● EXTRACTED DATA
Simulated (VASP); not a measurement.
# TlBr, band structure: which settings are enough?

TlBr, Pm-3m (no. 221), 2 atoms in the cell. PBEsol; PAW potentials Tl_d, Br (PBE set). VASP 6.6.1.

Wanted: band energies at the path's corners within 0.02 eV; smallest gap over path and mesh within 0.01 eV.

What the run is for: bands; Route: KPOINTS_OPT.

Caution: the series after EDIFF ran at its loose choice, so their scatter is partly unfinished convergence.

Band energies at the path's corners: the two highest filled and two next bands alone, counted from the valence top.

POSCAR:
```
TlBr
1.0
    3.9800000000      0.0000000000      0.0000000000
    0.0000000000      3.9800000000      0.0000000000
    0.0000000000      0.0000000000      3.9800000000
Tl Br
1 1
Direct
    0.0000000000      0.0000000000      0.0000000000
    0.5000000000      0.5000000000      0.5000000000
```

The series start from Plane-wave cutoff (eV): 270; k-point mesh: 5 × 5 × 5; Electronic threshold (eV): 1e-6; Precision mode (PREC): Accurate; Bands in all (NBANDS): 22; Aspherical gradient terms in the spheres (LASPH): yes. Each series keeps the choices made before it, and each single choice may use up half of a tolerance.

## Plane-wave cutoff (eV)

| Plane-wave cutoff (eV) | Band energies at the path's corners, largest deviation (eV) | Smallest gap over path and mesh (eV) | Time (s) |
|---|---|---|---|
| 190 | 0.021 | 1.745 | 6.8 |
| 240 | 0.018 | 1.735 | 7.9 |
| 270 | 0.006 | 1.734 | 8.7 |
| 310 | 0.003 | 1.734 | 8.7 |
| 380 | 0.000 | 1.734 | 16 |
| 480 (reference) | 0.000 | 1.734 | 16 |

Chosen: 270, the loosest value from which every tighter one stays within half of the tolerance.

● ASSIGNMENT
From the records above, print only the lines between the one holding "The series start" and the one holding "(reference) | 0.000 | 1.734 | 16 |", inclusive, exactly as they stand.

● YOUR SOLUTION
The series start from Plane-wave cutoff (eV): 270; k-point mesh: 5 × 5 × 5; Electronic threshold (eV): 1e-6; Precision mode (PREC): Accurate; Bands in all (NBANDS): 22; Aspherical gradient terms in the spheres (LASPH): yes. Each series keeps the choices made before it, and each single choice may use up half of a tolerance.

## Plane-wave cutoff (eV)

| Plane-wave cutoff (eV) | Band energies at the path's corners, largest deviation (eV) | Smallest gap over path and mesh (eV) | Time (s) |
|---|---|---|---|
| 190 | 0.021 | 1.745 | 6.8 |
| 240 | 0.018 | 1.735 | 7.9 |
| 270 | 0.006 | 1.734 | 8.7 |
| 310 | 0.003 | 1.734 | 8.7 |
| 380 | 0.000 | 1.734 | 16 |
| 480 (reference) | 0.000 | 1.734 | 16 |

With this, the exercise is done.